EXTRACTED RECORDS ::
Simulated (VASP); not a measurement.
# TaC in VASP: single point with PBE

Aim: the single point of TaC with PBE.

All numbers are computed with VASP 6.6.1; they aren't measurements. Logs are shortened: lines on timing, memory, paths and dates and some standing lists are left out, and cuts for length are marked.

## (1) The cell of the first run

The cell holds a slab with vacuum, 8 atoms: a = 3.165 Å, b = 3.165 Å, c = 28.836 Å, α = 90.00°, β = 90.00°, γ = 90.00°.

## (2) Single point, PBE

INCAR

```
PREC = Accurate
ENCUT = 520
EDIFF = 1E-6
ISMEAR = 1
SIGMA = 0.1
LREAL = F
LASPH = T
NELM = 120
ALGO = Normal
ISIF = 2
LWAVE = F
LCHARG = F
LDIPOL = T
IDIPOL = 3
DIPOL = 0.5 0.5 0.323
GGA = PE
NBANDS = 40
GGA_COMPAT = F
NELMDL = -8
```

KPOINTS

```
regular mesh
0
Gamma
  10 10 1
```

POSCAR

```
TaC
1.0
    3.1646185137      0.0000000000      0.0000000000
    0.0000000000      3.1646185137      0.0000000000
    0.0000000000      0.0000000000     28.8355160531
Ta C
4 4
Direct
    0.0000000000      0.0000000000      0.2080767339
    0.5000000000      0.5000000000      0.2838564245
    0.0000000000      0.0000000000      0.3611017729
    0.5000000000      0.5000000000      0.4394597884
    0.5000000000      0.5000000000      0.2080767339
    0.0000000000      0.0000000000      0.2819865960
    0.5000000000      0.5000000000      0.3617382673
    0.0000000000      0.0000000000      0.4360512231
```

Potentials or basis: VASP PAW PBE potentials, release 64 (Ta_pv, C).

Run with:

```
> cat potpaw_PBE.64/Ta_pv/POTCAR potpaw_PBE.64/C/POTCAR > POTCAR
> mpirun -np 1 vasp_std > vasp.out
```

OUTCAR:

ASSIGNED TASK ::
Begin with the first line of the listing and copy exactly through the line that contains "## (1) The cell of the first run", please, keeping both ends and leaving out everything after.

WRITTEN REPLY ::
Simulated (VASP); not a measurement.
# TaC in VASP: single point with PBE

Aim: the single point of TaC with PBE.

All numbers are computed with VASP 6.6.1; they aren't measurements. Logs are shortened: lines on timing, memory, paths and dates and some standing lists are left out, and cuts for length are marked.

## (1) The cell of the first run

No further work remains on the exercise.